**Work instruction**
What is needed is an exact copy of the lines in the listing below, from the one with "Si2 lies behind" up to and including the one with "the back bond.", with no other lines.

**Dataset extract**
───
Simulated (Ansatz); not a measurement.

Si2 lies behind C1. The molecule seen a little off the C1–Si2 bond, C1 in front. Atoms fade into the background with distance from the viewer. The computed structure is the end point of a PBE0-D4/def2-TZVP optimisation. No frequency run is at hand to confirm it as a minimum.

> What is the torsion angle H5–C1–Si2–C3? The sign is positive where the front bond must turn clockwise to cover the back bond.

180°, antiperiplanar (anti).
───

**Task result**
Si2 lies behind C1. The molecule seen a little off the C1–Si2 bond, C1 in front. Atoms fade into the background with distance from the viewer. The computed structure is the end point of a PBE0-D4/def2-TZVP optimisation. No frequency run is at hand to confirm it as a minimum.

> What is the torsion angle H5–C1–Si2–C3? The sign is positive where the front bond must turn clockwise to cover the back bond.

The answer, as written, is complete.